▶ _ACTIVITY_: Each line of the listing below, from the very first to the one that contains "8 | 17.63 |", is to be retyped exactly as it stands.

RECORDS PROVIDED Block Start

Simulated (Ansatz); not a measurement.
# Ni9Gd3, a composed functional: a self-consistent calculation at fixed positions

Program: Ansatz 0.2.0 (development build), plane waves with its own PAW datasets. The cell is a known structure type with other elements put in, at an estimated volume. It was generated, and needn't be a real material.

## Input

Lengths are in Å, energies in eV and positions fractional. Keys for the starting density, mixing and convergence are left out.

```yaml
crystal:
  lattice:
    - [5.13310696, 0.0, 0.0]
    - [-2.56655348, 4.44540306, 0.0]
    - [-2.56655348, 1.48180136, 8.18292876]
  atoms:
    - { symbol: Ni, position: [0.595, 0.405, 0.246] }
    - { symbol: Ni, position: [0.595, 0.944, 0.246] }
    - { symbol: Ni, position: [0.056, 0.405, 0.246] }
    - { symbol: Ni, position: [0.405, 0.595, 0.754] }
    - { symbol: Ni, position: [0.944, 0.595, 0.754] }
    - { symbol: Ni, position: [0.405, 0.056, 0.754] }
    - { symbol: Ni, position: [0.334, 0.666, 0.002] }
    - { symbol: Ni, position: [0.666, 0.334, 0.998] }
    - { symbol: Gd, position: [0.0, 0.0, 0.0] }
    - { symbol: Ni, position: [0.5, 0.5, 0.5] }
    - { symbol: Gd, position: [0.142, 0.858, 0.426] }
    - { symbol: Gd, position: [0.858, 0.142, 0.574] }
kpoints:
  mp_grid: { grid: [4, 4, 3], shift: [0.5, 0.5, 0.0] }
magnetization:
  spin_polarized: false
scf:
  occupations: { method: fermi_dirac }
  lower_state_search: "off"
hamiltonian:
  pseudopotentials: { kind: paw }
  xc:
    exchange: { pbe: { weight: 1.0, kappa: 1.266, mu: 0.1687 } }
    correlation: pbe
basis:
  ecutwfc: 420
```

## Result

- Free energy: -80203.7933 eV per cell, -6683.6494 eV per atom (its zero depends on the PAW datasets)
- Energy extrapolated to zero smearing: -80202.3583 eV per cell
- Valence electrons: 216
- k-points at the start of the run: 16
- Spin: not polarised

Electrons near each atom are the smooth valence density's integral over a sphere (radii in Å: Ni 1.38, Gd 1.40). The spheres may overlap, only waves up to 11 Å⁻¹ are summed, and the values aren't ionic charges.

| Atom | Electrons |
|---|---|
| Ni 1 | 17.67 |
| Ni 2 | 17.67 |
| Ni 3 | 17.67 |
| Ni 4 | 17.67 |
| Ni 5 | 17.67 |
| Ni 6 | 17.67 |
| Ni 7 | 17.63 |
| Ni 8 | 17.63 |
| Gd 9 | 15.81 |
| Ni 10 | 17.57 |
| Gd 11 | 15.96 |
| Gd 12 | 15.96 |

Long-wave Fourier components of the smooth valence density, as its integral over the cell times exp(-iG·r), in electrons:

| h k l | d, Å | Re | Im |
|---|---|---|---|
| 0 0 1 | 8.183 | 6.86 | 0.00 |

RECORDS PROVIDED Block End

▶ _YOUR SOLUTION_:
Simulated (Ansatz); not a measurement.
# Ni9Gd3, a composed functional: a self-consistent calculation at fixed positions

Program: Ansatz 0.2.0 (development build), plane waves with its own PAW datasets. The cell is a known structure type with other elements put in, at an estimated volume. It was generated, and needn't be a real material.

## Input

Lengths are in Å, energies in eV and positions fractional. Keys for the starting density, mixing and convergence are left out.

```yaml
crystal:
  lattice:
    - [5.13310696, 0.0, 0.0]
    - [-2.56655348, 4.44540306, 0.0]
    - [-2.56655348, 1.48180136, 8.18292876]
  atoms:
    - { symbol: Ni, position: [0.595, 0.405, 0.246] }
    - { symbol: Ni, position: [0.595, 0.944, 0.246] }
    - { symbol: Ni, position: [0.056, 0.405, 0.246] }
    - { symbol: Ni, position: [0.405, 0.595, 0.754] }
    - { symbol: Ni, position: [0.944, 0.595, 0.754] }
    - { symbol: Ni, position: [0.405, 0.056, 0.754] }
    - { symbol: Ni, position: [0.334, 0.666, 0.002] }
    - { symbol: Ni, position: [0.666, 0.334, 0.998] }
    - { symbol: Gd, position: [0.0, 0.0, 0.0] }
    - { symbol: Ni, position: [0.5, 0.5, 0.5] }
    - { symbol: Gd, position: [0.142, 0.858, 0.426] }
    - { symbol: Gd, position: [0.858, 0.142, 0.574] }
kpoints:
  mp_grid: { grid: [4, 4, 3], shift: [0.5, 0.5, 0.0] }
magnetization:
  spin_polarized: false
scf:
  occupations: { method: fermi_dirac }
  lower_state_search: "off"
hamiltonian:
  pseudopotentials: { kind: paw }
  xc:
    exchange: { pbe: { weight: 1.0, kappa: 1.266, mu: 0.1687 } }
    correlation: pbe
basis:
  ecutwfc: 420
```

## Result

- Free energy: -80203.7933 eV per cell, -6683.6494 eV per atom (its zero depends on the PAW datasets)
- Energy extrapolated to zero smearing: -80202.3583 eV per cell
- Valence electrons: 216
- k-points at the start of the run: 16
- Spin: not polarised

Electrons near each atom are the smooth valence density's integral over a sphere (radii in Å: Ni 1.38, Gd 1.40). The spheres may overlap, only waves up to 11 Å⁻¹ are summed, and the values aren't ionic charges.

| Atom | Electrons |
|---|---|
| Ni 1 | 17.67 |
| Ni 2 | 17.67 |
| Ni 3 | 17.67 |
| Ni 4 | 17.67 |
| Ni 5 | 17.67 |
| Ni 6 | 17.67 |
| Ni 7 | 17.63 |
| Ni 8 | 17.63 |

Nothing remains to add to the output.